*TASK ITEM:*
With the records below as your source, retype each line exactly from the top down to the line that contains "## 10. Sums over the zone", and include that line.

[Start of section]

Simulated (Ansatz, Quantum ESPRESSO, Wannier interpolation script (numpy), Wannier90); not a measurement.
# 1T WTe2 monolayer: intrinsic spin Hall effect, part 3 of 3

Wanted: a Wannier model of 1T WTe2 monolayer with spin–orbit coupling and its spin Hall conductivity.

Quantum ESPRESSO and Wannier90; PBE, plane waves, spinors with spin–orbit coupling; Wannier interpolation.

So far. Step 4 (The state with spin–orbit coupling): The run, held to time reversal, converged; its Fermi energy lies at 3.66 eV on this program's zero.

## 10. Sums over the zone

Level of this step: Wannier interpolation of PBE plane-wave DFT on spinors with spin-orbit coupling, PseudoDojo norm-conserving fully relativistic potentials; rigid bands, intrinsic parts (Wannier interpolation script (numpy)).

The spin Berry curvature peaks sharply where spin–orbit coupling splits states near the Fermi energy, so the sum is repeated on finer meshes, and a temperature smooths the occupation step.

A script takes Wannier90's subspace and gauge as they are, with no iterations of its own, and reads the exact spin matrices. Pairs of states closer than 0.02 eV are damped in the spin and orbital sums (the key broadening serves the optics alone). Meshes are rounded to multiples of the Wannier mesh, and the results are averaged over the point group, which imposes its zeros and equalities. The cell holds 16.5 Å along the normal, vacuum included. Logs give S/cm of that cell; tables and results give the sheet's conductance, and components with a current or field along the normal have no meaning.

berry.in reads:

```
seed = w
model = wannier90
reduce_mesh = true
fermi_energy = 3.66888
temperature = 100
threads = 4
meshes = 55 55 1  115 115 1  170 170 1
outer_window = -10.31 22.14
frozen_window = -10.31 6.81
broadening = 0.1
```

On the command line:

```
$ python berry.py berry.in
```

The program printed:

[End of section]

*RESPONSE AREA:*
Simulated (Ansatz, Quantum ESPRESSO, Wannier interpolation script (numpy), Wannier90); not a measurement.
# 1T WTe2 monolayer: intrinsic spin Hall effect, part 3 of 3

Wanted: a Wannier model of 1T WTe2 monolayer with spin–orbit coupling and its spin Hall conductivity.

Quantum ESPRESSO and Wannier90; PBE, plane waves, spinors with spin–orbit coupling; Wannier interpolation.

So far. Step 4 (The state with spin–orbit coupling): The run, held to time reversal, converged; its Fermi energy lies at 3.66 eV on this program's zero.

## 10. Sums over the zone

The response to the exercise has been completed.